What the task needs is the data below, written out verbatim.

__________

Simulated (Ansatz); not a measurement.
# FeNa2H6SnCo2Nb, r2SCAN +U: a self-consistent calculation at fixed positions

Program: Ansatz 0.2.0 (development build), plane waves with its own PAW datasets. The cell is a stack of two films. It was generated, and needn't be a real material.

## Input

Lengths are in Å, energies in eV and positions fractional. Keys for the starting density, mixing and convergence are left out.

__________

• _Problem solution_:
Simulated (Ansatz); not a measurement.
# FeNa2H6SnCo2Nb, r2SCAN +U: a self-consistent calculation at fixed positions

Program: Ansatz 0.2.0 (development build), plane waves with its own PAW datasets. The cell is a stack of two films. It was generated, and needn't be a real material.

## Input

Lengths are in Å, energies in eV and positions fractional. Keys for the starting density, mixing and convergence are left out.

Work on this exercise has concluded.